□ □ □ □ □ □ □

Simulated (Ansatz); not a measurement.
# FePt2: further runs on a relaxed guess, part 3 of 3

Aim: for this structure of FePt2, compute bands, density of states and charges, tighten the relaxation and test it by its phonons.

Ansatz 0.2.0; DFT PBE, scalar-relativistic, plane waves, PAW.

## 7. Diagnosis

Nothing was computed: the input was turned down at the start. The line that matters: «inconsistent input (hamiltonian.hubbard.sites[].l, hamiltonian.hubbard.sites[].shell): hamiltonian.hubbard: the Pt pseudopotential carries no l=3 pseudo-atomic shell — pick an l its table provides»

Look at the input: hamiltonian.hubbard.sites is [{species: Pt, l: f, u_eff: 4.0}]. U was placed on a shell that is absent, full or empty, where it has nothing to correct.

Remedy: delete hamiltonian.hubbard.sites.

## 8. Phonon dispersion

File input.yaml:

□ □ □ □ □ □ □

# Work instruction
Your job is to print exactly the lines that run from the top of the entries through the line with "## 7. Diagnosis", and no others.

# Response
Simulated (Ansatz); not a measurement.
# FePt2: further runs on a relaxed guess, part 3 of 3

Aim: for this structure of FePt2, compute bands, density of states and charges, tighten the relaxation and test it by its phonons.

Ansatz 0.2.0; DFT PBE, scalar-relativistic, plane waves, PAW.

## 7. Diagnosis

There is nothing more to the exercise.